### MATERIAL SUPPLIED
= Beginning of Section =
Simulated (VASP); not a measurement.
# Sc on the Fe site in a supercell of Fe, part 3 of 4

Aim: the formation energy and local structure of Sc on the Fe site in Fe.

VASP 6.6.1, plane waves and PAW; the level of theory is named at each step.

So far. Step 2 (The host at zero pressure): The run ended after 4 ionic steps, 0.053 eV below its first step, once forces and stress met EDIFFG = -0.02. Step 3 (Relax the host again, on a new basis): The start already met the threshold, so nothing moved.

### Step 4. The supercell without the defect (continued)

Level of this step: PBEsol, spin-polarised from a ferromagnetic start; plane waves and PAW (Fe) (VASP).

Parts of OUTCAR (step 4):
= End of Section =

### ACTIVITY
The lines needed run from the first line of the data through the line containing "Level of this"; give them again exactly and nothing else.

### WORKED SOLUTION
Simulated (VASP); not a measurement.
# Sc on the Fe site in a supercell of Fe, part 3 of 4

Aim: the formation energy and local structure of Sc on the Fe site in Fe.

VASP 6.6.1, plane waves and PAW; the level of theory is named at each step.

So far. Step 2 (The host at zero pressure): The run ended after 4 ionic steps, 0.053 eV below its first step, once forces and stress met EDIFFG = -0.02. Step 3 (Relax the host again, on a new basis): The start already met the threshold, so nothing moved.

### Step 4. The supercell without the defect (continued)

Level of this step: PBEsol, spin-polarised from a ferromagnetic start; plane waves and PAW (Fe) (VASP).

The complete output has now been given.